- _Assigned task_: Return the lines of the data below exactly. Start at the first and end with the line containing "Change from the".

• • •
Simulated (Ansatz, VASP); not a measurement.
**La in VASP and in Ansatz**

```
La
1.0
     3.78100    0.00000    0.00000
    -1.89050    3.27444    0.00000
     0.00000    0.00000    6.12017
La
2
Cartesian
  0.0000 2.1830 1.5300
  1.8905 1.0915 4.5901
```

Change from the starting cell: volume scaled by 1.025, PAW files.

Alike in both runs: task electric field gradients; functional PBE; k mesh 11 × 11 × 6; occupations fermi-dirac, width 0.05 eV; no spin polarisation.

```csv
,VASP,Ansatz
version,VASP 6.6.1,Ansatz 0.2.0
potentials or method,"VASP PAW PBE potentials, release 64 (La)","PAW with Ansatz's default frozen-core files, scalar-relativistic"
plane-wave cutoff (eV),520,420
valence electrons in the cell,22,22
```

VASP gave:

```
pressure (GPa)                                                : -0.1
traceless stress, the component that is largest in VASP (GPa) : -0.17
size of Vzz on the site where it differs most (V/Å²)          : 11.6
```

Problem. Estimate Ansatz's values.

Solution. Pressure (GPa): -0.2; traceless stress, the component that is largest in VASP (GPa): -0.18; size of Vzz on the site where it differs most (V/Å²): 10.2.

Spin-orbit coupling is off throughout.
• • •

- _Expected answer_:
Simulated (Ansatz, VASP); not a measurement.
**La in VASP and in Ansatz**

```
La
1.0
     3.78100    0.00000    0.00000
    -1.89050    3.27444    0.00000
     0.00000    0.00000    6.12017
La
2
Cartesian
  0.0000 2.1830 1.5300
  1.8905 1.0915 4.5901
```

Change from the starting cell: volume scaled by 1.025, PAW files.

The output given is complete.